Return each line of the material below exactly. Begin at the first and end on the line with "### Step 1. The starting structure".

● ● ●

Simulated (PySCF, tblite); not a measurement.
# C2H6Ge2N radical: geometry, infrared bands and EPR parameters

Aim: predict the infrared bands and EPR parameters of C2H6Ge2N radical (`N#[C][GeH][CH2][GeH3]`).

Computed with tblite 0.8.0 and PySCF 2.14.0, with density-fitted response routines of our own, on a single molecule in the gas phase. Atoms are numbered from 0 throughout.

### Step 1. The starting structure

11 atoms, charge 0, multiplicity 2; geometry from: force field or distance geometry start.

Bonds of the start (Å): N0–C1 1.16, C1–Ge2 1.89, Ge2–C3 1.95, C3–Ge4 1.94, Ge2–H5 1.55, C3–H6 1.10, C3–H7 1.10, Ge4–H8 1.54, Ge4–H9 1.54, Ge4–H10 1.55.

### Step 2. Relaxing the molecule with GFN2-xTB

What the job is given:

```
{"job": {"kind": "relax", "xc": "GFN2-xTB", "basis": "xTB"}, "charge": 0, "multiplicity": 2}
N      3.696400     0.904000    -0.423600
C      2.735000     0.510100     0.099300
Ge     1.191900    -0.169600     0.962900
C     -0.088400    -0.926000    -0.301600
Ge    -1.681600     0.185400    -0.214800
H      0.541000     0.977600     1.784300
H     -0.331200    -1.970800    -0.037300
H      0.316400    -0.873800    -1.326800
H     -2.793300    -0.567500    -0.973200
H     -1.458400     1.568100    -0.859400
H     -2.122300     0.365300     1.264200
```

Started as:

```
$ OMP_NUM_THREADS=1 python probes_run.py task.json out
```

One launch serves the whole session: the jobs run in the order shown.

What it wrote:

● ● ●

Task result:
Simulated (PySCF, tblite); not a measurement.
# C2H6Ge2N radical: geometry, infrared bands and EPR parameters

Aim: predict the infrared bands and EPR parameters of C2H6Ge2N radical (`N#[C][GeH][CH2][GeH3]`).

Computed with tblite 0.8.0 and PySCF 2.14.0, with density-fitted response routines of our own, on a single molecule in the gas phase. Atoms are numbered from 0 throughout.

### Step 1. The starting structure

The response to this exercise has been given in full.